-------- RECORDS SUPPLIED
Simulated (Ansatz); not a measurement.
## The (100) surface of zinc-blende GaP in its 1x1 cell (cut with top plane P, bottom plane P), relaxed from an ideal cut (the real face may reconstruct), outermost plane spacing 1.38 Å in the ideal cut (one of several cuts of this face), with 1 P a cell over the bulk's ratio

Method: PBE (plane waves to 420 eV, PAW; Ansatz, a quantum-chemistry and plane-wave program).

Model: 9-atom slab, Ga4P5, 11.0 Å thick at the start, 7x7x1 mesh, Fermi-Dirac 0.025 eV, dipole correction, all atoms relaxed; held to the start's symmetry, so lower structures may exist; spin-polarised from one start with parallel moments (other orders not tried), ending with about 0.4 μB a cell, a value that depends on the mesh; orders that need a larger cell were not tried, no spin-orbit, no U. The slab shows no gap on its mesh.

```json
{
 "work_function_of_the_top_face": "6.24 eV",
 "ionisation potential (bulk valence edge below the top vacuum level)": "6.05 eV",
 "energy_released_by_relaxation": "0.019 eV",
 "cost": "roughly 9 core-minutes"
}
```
----------------

- _ASSIGNED TASK_
From the records above, print exactly the lines that run from the line with "## The (100)" to the line with "Method: PBE (plane", inclusive.

- _EXERCISE SOLUTION_
## The (100) surface of zinc-blende GaP in its 1x1 cell (cut with top plane P, bottom plane P), relaxed from an ideal cut (the real face may reconstruct), outermost plane spacing 1.38 Å in the ideal cut (one of several cuts of this face), with 1 P a cell over the bulk's ratio

Method: PBE (plane waves to 420 eV, PAW; Ansatz, a quantum-chemistry and plane-wave program).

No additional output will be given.